= Beginning of Section =

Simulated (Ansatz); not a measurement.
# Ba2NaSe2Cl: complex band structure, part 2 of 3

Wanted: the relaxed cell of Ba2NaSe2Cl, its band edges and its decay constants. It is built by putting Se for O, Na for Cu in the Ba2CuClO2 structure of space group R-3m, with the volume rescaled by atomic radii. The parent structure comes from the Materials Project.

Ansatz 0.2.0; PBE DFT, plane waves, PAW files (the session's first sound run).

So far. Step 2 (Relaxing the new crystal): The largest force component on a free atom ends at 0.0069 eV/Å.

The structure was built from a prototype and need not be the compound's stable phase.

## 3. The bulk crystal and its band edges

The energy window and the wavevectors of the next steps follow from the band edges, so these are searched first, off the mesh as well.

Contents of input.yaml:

= End of Section =

**Work task:**
Give back the data above exactly, so that every line matches.

**Written reply:**
Simulated (Ansatz); not a measurement.
# Ba2NaSe2Cl: complex band structure, part 2 of 3

Wanted: the relaxed cell of Ba2NaSe2Cl, its band edges and its decay constants. It is built by putting Se for O, Na for Cu in the Ba2CuClO2 structure of space group R-3m, with the volume rescaled by atomic radii. The parent structure comes from the Materials Project.

Ansatz 0.2.0; PBE DFT, plane waves, PAW files (the session's first sound run).

So far. Step 2 (Relaxing the new crystal): The largest force component on a free atom ends at 0.0069 eV/Å.

The structure was built from a prototype and need not be the compound's stable phase.

## 3. The bulk crystal and its band edges

The energy window and the wavevectors of the next steps follow from the band edges, so these are searched first, off the mesh as well.

Contents of input.yaml:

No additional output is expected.